• [Material shown]
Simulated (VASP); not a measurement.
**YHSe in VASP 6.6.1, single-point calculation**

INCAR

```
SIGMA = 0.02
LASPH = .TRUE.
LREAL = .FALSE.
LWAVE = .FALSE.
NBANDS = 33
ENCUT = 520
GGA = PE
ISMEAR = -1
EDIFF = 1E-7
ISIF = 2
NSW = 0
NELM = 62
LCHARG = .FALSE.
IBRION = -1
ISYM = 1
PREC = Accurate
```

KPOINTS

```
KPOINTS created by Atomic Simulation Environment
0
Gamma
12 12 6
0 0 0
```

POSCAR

• [Brief]
Without any change, reproduce the listing above in full.

• [Exercise solution]
Simulated (VASP); not a measurement.
**YHSe in VASP 6.6.1, single-point calculation**

INCAR

```
SIGMA = 0.02
LASPH = .TRUE.
LREAL = .FALSE.
LWAVE = .FALSE.
NBANDS = 33
ENCUT = 520
GGA = PE
ISMEAR = -1
EDIFF = 1E-7
ISIF = 2
NSW = 0
NELM = 62
LCHARG = .FALSE.
IBRION = -1
ISYM = 1
PREC = Accurate
```

KPOINTS

```
KPOINTS created by Atomic Simulation Environment
0
Gamma
12 12 6
0 0 0
```

POSCAR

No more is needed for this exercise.